○ ○ ○ ○ ○ ○ ○
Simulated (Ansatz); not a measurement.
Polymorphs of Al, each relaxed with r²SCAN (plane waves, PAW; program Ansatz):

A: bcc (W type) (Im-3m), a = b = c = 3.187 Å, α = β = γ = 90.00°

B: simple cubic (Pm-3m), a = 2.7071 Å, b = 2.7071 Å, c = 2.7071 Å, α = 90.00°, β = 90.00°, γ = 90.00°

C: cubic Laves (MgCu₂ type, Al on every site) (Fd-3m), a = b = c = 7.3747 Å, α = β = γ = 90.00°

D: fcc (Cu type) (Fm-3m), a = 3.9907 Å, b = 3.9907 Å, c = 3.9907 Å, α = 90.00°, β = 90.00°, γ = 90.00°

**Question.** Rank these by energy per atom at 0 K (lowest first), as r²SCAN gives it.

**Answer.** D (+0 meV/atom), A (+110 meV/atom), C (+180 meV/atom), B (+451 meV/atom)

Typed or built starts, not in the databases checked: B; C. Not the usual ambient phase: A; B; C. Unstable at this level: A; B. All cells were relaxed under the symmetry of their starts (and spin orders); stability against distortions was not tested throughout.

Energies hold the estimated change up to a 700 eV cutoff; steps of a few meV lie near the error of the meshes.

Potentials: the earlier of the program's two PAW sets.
○ ○ ○ ○ ○ ○ ○

| Brief |
Your answer should consist of the lines from the line with "B: simple cubic" to the line with "B (+451 meV/atom)" above, repeated exactly, both ends included.

| Written solution |
B: simple cubic (Pm-3m), a = 2.7071 Å, b = 2.7071 Å, c = 2.7071 Å, α = 90.00°, β = 90.00°, γ = 90.00°

C: cubic Laves (MgCu₂ type, Al on every site) (Fd-3m), a = b = c = 7.3747 Å, α = β = γ = 90.00°

D: fcc (Cu type) (Fm-3m), a = 3.9907 Å, b = 3.9907 Å, c = 3.9907 Å, α = 90.00°, β = 90.00°, γ = 90.00°

**Question.** Rank these by energy per atom at 0 K (lowest first), as r²SCAN gives it.

**Answer.** D (+0 meV/atom), A (+110 meV/atom), C (+180 meV/atom), B (+451 meV/atom)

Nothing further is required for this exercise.